WORK TASK: Return exactly the lines below, starting with the one that has "Which is the" and going on through the one that has "The map, with".

■ ■ ■ ■ ■
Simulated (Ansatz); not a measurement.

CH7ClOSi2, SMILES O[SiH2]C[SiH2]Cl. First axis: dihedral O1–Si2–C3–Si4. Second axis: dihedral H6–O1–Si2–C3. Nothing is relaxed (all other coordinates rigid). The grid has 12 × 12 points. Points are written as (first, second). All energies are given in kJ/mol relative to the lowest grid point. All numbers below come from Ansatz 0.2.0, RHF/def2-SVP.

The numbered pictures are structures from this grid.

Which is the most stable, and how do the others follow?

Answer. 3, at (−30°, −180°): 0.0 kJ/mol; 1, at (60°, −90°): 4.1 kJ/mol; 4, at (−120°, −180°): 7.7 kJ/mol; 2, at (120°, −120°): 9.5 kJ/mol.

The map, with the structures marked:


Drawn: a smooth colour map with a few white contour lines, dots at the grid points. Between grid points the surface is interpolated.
■ ■ ■ ■ ■

ANSWER SPACE:
Which is the most stable, and how do the others follow?

Answer. 3, at (−30°, −180°): 0.0 kJ/mol; 1, at (60°, −90°): 4.1 kJ/mol; 4, at (−120°, −180°): 7.7 kJ/mol; 2, at (120°, −120°): 9.5 kJ/mol.

The map, with the structures marked:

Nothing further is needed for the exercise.